## Required action
Only the lines from the first line of the records through the line containing "Which phase does" belong in the answer. Copy them exactly.

━━━ Supplied material
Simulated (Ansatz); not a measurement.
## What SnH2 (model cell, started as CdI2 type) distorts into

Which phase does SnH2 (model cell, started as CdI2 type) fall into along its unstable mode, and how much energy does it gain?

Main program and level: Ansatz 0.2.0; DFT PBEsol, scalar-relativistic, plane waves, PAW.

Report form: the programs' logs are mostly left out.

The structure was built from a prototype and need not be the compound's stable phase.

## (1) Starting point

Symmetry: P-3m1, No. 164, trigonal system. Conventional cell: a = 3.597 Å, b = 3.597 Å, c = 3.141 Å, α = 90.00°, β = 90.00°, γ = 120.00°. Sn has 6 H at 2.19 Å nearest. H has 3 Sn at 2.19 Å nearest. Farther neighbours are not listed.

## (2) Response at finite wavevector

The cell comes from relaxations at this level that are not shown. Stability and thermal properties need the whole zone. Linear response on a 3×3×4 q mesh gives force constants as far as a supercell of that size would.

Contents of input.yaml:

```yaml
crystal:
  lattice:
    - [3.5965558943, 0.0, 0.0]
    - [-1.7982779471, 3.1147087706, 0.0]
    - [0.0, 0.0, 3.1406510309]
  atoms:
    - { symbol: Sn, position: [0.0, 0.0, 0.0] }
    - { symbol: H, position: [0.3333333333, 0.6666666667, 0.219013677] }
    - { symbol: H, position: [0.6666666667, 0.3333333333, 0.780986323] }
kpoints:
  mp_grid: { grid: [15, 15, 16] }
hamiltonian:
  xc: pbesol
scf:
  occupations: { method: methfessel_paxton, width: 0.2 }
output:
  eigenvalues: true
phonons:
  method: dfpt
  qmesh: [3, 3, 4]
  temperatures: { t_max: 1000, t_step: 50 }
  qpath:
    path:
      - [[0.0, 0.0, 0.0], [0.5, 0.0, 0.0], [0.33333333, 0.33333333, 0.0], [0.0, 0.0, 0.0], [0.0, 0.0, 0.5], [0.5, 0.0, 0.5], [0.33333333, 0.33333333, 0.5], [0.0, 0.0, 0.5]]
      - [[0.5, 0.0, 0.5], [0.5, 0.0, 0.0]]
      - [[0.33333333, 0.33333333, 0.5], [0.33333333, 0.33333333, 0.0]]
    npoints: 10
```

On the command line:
━━━━━━

## Answer section
Simulated (Ansatz); not a measurement.
## What SnH2 (model cell, started as CdI2 type) distorts into

Which phase does SnH2 (model cell, started as CdI2 type) fall into along its unstable mode, and how much energy does it gain?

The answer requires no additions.